## Recorded information
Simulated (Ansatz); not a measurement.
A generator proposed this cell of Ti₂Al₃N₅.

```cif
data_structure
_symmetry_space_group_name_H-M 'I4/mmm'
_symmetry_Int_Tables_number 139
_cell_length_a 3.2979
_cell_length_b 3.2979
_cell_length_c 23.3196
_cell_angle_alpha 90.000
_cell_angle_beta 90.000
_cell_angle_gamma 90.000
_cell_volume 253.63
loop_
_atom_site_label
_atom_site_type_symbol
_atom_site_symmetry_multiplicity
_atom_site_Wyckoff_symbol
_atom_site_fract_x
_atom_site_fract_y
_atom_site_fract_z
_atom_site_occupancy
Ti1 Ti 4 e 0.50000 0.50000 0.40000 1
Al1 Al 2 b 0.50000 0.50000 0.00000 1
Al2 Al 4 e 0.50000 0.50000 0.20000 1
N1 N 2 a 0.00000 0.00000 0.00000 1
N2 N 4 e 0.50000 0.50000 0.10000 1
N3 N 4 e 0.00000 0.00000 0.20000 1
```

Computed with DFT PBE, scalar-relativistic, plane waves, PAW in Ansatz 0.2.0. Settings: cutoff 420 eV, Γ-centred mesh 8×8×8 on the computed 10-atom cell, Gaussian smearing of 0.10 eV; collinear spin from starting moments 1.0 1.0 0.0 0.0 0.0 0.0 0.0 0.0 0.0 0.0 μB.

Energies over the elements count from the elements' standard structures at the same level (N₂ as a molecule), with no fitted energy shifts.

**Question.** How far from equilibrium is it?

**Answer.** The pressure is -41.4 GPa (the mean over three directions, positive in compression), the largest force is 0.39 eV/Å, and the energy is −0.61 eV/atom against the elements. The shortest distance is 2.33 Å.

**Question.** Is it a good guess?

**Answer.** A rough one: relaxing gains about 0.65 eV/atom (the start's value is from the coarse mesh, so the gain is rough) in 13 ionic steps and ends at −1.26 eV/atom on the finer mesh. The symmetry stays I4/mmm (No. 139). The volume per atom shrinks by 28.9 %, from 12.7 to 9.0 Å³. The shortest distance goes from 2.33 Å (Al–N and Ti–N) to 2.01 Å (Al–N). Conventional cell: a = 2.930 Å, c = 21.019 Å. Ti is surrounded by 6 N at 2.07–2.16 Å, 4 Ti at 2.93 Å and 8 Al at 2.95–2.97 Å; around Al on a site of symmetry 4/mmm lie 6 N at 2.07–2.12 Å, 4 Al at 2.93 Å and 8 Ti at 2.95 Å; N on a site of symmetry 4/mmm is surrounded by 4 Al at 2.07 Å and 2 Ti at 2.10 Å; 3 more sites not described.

## Assignment
The required output is every line above from the one with "equilibrium is it?" down to the one with "a good guess?", restated word for word, ends included.

## Task solution
**Question.** How far from equilibrium is it?

**Answer.** The pressure is -41.4 GPa (the mean over three directions, positive in compression), the largest force is 0.39 eV/Å, and the energy is −0.61 eV/atom against the elements. The shortest distance is 2.33 Å.

**Question.** Is it a good guess?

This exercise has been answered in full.